§ Requirement
What you write should be an exact copy of the material, from its first line through the line containing "# La3Mg3Tl3, r2SCANh: a".

§ Data
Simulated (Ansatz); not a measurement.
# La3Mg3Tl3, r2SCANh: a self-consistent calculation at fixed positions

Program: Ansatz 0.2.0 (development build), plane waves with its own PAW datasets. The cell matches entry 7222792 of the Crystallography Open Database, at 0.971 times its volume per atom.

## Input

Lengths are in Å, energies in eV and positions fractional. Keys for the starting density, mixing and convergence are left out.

§ Your solution
Simulated (Ansatz); not a measurement.
# La3Mg3Tl3, r2SCANh: a self-consistent calculation at fixed positions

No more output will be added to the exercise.